Stop after the line that contains "(no fitted shifts)."; until then, restate each line of the entries word for word from the very first.

START Provided records

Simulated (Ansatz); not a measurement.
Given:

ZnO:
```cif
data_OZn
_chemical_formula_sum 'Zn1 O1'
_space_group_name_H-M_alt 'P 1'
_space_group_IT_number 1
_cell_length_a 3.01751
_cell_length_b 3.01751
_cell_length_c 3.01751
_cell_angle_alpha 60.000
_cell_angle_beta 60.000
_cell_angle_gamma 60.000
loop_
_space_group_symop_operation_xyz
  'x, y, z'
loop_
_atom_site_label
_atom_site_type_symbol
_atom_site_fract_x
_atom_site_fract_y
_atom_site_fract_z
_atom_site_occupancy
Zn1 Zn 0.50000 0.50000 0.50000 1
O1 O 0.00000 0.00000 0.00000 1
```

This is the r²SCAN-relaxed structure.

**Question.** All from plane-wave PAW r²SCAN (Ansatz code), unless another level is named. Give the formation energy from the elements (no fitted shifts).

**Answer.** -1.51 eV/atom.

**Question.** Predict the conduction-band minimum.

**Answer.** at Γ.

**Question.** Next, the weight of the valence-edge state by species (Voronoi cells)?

END Provided records

**Task solution:**
Simulated (Ansatz); not a measurement.
Given:

ZnO:
```cif
data_OZn
_chemical_formula_sum 'Zn1 O1'
_space_group_name_H-M_alt 'P 1'
_space_group_IT_number 1
_cell_length_a 3.01751
_cell_length_b 3.01751
_cell_length_c 3.01751
_cell_angle_alpha 60.000
_cell_angle_beta 60.000
_cell_angle_gamma 60.000
loop_
_space_group_symop_operation_xyz
  'x, y, z'
loop_
_atom_site_label
_atom_site_type_symbol
_atom_site_fract_x
_atom_site_fract_y
_atom_site_fract_z
_atom_site_occupancy
Zn1 Zn 0.50000 0.50000 0.50000 1
O1 O 0.00000 0.00000 0.00000 1
```

This is the r²SCAN-relaxed structure.

**Question.** All from plane-wave PAW r²SCAN (Ansatz code), unless another level is named. Give the formation energy from the elements (no fitted shifts).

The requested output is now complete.